• Activity:
Reproduce each record exactly, leaving out no line.

- - - - - - -

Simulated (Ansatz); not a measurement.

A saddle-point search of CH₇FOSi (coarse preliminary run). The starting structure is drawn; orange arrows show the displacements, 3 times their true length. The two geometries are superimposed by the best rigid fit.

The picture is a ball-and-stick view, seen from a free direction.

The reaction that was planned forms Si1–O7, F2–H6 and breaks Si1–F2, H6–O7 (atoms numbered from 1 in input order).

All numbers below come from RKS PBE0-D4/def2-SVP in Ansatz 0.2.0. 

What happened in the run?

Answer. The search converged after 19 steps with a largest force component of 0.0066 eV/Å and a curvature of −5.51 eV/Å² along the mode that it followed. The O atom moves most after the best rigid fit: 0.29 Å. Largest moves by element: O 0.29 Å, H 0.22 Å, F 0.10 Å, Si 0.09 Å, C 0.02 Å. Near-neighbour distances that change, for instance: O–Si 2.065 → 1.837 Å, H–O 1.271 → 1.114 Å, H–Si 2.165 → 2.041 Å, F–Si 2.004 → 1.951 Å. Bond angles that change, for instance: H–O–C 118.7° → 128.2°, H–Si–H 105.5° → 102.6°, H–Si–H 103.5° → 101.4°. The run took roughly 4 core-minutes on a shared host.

- - - - - - -

• Exercise result:
Simulated (Ansatz); not a measurement.

A saddle-point search of CH₇FOSi (coarse preliminary run). The starting structure is drawn; orange arrows show the displacements, 3 times their true length. The two geometries are superimposed by the best rigid fit.

The picture is a ball-and-stick view, seen from a free direction.

The reaction that was planned forms Si1–O7, F2–H6 and breaks Si1–F2, H6–O7 (atoms numbered from 1 in input order).

All numbers below come from RKS PBE0-D4/def2-SVP in Ansatz 0.2.0. 

What happened in the run?

Answer. The search converged after 19 steps with a largest force component of 0.0066 eV/Å and a curvature of −5.51 eV/Å² along the mode that it followed. The O atom moves most after the best rigid fit: 0.29 Å. Largest moves by element: O 0.29 Å, H 0.22 Å, F 0.10 Å, Si 0.09 Å, C 0.02 Å. Near-neighbour distances that change, for instance: O–Si 2.065 → 1.837 Å, H–O 1.271 → 1.114 Å, H–Si 2.165 → 2.041 Å, F–Si 2.004 → 1.951 Å. Bond angles that change, for instance: H–O–C 118.7° → 128.2°, H–Si–H 105.5° → 102.6°, H–Si–H 103.5° → 101.4°. The run took roughly 4 core-minutes on a shared host.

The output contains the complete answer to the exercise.